■ Source data ■
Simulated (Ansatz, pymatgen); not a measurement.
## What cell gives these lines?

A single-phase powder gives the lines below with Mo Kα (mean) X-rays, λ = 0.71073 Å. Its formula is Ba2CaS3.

■ Brief ■
All the records, from start to finish, are to be repeated exactly.

■ Exercise solution ■
Simulated (Ansatz, pymatgen); not a measurement.
## What cell gives these lines?

A single-phase powder gives the lines below with Mo Kα (mean) X-rays, λ = 0.71073 Å. Its formula is Ba2CaS3.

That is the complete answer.